-- Opening Marker --

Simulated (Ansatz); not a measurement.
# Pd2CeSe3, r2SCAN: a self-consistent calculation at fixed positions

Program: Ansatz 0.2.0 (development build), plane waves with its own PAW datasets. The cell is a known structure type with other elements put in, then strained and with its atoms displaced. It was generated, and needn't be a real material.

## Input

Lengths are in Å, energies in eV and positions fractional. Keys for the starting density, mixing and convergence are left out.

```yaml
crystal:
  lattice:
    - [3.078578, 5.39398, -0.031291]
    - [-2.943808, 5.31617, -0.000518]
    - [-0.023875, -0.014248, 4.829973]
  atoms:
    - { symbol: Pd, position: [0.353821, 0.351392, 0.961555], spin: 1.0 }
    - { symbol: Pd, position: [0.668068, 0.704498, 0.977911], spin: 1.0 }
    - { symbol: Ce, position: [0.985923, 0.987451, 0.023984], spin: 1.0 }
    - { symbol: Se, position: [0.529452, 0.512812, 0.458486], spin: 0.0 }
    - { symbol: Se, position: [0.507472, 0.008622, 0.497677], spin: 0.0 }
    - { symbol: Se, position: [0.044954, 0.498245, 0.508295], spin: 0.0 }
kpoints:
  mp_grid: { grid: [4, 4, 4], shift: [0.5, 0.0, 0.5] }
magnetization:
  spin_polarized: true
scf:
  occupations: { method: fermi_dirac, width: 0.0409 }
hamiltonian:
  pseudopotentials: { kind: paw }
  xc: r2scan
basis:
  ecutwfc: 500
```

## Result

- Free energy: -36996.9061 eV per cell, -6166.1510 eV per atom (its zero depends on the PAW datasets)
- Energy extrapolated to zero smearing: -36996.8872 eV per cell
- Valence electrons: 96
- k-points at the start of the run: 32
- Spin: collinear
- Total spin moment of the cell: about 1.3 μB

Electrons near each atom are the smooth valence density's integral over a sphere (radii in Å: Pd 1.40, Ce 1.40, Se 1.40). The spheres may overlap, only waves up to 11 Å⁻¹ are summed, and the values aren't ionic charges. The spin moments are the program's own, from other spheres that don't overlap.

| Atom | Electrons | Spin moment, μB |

-- Closing Marker --

**ACTIVITY**
Using the entries above, return exactly the lines from the line with "- Energy extrapolated" to the line with "- Total spin moment of the cell: about 1.3 μB", counting both of those lines.

**ANSWER SECTION**
- Energy extrapolated to zero smearing: -36996.8872 eV per cell
- Valence electrons: 96
- k-points at the start of the run: 32
- Spin: collinear
- Total spin moment of the cell: about 1.3 μB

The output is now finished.